**Work request:**
What you return should be the lines from the first line of the records below through the line holding "The cell holds", unchanged.

*** Opening of Data under study ***

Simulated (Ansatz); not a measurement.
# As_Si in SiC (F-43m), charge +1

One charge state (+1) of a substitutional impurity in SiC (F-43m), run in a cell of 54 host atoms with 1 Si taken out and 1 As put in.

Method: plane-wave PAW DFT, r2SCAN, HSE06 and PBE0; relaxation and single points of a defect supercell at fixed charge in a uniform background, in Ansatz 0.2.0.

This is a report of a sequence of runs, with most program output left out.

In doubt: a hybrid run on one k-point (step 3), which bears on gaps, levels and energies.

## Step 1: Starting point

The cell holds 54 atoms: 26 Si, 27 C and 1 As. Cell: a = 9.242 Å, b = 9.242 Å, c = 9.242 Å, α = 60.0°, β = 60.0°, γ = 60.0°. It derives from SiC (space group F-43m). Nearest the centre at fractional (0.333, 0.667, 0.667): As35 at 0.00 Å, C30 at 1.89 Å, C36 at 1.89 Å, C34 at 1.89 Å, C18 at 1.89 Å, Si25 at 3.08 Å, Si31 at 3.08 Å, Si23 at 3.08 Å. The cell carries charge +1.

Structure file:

*** Close of Data under study ***

**Your solution:**
Simulated (Ansatz); not a measurement.
# As_Si in SiC (F-43m), charge +1

One charge state (+1) of a substitutional impurity in SiC (F-43m), run in a cell of 54 host atoms with 1 Si taken out and 1 As put in.

Method: plane-wave PAW DFT, r2SCAN, HSE06 and PBE0; relaxation and single points of a defect supercell at fixed charge in a uniform background, in Ansatz 0.2.0.

This is a report of a sequence of runs, with most program output left out.

In doubt: a hybrid run on one k-point (step 3), which bears on gaps, levels and energies.

## Step 1: Starting point

The cell holds 54 atoms: 26 Si, 27 C and 1 As. Cell: a = 9.242 Å, b = 9.242 Å, c = 9.242 Å, α = 60.0°, β = 60.0°, γ = 60.0°. It derives from SiC (space group F-43m). Nearest the centre at fractional (0.333, 0.667, 0.667): As35 at 0.00 Å, C30 at 1.89 Å, C36 at 1.89 Å, C34 at 1.89 Å, C18 at 1.89 Å, Si25 at 3.08 Å, Si31 at 3.08 Å, Si23 at 3.08 Å. The cell carries charge +1.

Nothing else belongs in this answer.